(Records shown)

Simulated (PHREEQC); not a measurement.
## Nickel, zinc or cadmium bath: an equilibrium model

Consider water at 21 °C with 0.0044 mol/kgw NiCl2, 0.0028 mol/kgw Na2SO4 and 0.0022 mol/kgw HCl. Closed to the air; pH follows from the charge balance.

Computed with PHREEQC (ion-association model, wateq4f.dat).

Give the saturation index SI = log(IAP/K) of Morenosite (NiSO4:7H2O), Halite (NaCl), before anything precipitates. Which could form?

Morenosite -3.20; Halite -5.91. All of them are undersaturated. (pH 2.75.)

(End Records shown)

**Exercise:** Your response should consist of the full listing, exactly as written.

**Exercise answer:**
Simulated (PHREEQC); not a measurement.
## Nickel, zinc or cadmium bath: an equilibrium model

Consider water at 21 °C with 0.0044 mol/kgw NiCl2, 0.0028 mol/kgw Na2SO4 and 0.0022 mol/kgw HCl. Closed to the air; pH follows from the charge balance.

Computed with PHREEQC (ion-association model, wateq4f.dat).

Give the saturation index SI = log(IAP/K) of Morenosite (NiSO4:7H2O), Halite (NaCl), before anything precipitates. Which could form?

Morenosite -3.20; Halite -5.91. All of them are undersaturated. (pH 2.75.)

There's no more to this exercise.